Extracted data →
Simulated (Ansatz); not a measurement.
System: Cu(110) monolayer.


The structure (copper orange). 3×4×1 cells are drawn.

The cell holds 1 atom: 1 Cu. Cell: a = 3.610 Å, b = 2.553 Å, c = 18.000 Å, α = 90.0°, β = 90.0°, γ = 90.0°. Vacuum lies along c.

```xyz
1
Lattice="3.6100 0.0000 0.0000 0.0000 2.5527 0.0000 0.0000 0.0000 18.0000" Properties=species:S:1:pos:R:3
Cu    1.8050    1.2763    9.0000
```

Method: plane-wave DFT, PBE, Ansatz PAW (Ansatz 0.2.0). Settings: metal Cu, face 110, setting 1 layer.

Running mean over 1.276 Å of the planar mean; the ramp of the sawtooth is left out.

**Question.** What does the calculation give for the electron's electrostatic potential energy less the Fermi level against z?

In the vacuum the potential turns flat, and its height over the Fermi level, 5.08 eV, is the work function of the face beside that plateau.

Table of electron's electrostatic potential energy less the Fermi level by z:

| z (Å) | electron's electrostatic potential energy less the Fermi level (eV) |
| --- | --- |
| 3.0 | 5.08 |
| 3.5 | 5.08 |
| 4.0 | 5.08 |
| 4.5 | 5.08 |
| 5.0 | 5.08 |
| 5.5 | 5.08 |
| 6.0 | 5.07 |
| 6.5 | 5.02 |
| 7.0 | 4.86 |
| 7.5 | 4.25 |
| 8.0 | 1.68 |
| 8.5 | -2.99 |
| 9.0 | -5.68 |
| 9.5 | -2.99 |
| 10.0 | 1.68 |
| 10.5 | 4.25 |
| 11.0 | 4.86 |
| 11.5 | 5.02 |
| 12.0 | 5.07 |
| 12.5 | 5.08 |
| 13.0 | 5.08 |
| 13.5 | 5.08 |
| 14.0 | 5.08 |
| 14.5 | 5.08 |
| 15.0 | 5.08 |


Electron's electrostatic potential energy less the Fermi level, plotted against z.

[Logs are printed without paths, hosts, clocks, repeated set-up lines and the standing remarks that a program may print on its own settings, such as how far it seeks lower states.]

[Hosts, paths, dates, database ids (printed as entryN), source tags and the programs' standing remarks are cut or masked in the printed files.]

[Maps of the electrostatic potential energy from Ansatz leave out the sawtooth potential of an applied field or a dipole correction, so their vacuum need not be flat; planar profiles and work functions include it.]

Work request → The expected output is exactly the lines of the listing above between the line holding "Running mean over" and the line holding "level (eV) |", inclusive.

Exercise result →
Running mean over 1.276 Å of the planar mean; the ramp of the sawtooth is left out.

**Question.** What does the calculation give for the electron's electrostatic potential energy less the Fermi level against z?

In the vacuum the potential turns flat, and its height over the Fermi level, 5.08 eV, is the work function of the face beside that plateau.

Table of electron's electrostatic potential energy less the Fermi level by z:

| z (Å) | electron's electrostatic potential energy less the Fermi level (eV) |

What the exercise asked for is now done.